┄┄┄┄┄┄
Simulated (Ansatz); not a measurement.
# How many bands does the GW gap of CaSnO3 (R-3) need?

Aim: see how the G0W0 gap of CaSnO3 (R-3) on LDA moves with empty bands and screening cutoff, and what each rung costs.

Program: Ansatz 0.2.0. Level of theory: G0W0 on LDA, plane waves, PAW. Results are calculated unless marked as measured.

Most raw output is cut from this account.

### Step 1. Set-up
┄┄┄┄┄┄

WORK INSTRUCTION: Print all records shown above, word for word.

TASK RESPONSE:
Simulated (Ansatz); not a measurement.
# How many bands does the GW gap of CaSnO3 (R-3) need?

Aim: see how the G0W0 gap of CaSnO3 (R-3) on LDA moves with empty bands and screening cutoff, and what each rung costs.

Program: Ansatz 0.2.0. Level of theory: G0W0 on LDA, plane waves, PAW. Results are calculated unless marked as measured.

Most raw output is cut from this account.

### Step 1. Set-up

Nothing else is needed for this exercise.